WORK TASK
Copy out every entry, keeping each character the same.

RECORDS SHOWN
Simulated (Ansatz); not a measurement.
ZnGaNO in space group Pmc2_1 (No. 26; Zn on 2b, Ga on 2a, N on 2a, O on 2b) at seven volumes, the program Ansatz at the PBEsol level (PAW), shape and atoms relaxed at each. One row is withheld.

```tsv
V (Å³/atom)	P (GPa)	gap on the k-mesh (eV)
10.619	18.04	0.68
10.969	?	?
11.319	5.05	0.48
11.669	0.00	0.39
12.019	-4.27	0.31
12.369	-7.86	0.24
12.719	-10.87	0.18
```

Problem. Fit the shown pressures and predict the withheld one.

EXERCISE RESPONSE
Simulated (Ansatz); not a measurement.
ZnGaNO in space group Pmc2_1 (No. 26; Zn on 2b, Ga on 2a, N on 2a, O on 2b) at seven volumes, the program Ansatz at the PBEsol level (PAW), shape and atoms relaxed at each. One row is withheld.

```tsv
V (Å³/atom)	P (GPa)	gap on the k-mesh (eV)
10.619	18.04	0.68
10.969	?	?
11.319	5.05	0.48
11.669	0.00	0.39
12.019	-4.27	0.31
12.369	-7.86	0.24
12.719	-10.87	0.18
```

Problem. Fit the shown pressures and predict the withheld one.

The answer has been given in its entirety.